Required action. An exact transcription of the lines below, from the first through the one containing "Q: What range", is the only output wanted.

+-------+

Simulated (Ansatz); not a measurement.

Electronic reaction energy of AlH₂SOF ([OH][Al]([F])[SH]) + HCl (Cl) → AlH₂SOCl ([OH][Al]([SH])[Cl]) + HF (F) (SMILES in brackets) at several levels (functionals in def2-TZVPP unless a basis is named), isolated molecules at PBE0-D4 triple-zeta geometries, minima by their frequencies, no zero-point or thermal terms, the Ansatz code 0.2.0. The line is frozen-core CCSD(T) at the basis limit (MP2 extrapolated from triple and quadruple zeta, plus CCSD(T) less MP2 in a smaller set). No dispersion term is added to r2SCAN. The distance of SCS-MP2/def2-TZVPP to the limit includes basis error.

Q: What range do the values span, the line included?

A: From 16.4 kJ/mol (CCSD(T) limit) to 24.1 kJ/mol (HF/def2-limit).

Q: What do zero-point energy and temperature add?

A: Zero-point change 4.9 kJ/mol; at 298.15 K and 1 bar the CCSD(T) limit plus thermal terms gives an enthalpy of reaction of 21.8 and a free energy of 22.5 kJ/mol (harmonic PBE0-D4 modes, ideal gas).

+-------+

Answer area.
Simulated (Ansatz); not a measurement.

Electronic reaction energy of AlH₂SOF ([OH][Al]([F])[SH]) + HCl (Cl) → AlH₂SOCl ([OH][Al]([SH])[Cl]) + HF (F) (SMILES in brackets) at several levels (functionals in def2-TZVPP unless a basis is named), isolated molecules at PBE0-D4 triple-zeta geometries, minima by their frequencies, no zero-point or thermal terms, the Ansatz code 0.2.0. The line is frozen-core CCSD(T) at the basis limit (MP2 extrapolated from triple and quadruple zeta, plus CCSD(T) less MP2 in a smaller set). No dispersion term is added to r2SCAN. The distance of SCS-MP2/def2-TZVPP to the limit includes basis error.

Q: What range do the values span, the line included?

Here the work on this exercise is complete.